→ **Task item**
Restate all of the data precisely, omitting nothing.

Data section start

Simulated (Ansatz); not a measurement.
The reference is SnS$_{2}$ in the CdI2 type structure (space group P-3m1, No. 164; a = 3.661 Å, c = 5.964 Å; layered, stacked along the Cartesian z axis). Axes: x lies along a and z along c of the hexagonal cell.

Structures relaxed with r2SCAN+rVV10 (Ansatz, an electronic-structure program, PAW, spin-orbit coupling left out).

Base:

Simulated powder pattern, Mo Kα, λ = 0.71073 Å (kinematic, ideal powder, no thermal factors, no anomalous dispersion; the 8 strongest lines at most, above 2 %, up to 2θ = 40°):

Data section end

→ **Exercise output**
Simulated (Ansatz); not a measurement.
The reference is SnS$_{2}$ in the CdI2 type structure (space group P-3m1, No. 164; a = 3.661 Å, c = 5.964 Å; layered, stacked along the Cartesian z axis). Axes: x lies along a and z along c of the hexagonal cell.

Structures relaxed with r2SCAN+rVV10 (Ansatz, an electronic-structure program, PAW, spin-orbit coupling left out).

Base:

Simulated powder pattern, Mo Kα, λ = 0.71073 Å (kinematic, ideal powder, no thermal factors, no anomalous dispersion; the 8 strongest lines at most, above 2 %, up to 2θ = 40°):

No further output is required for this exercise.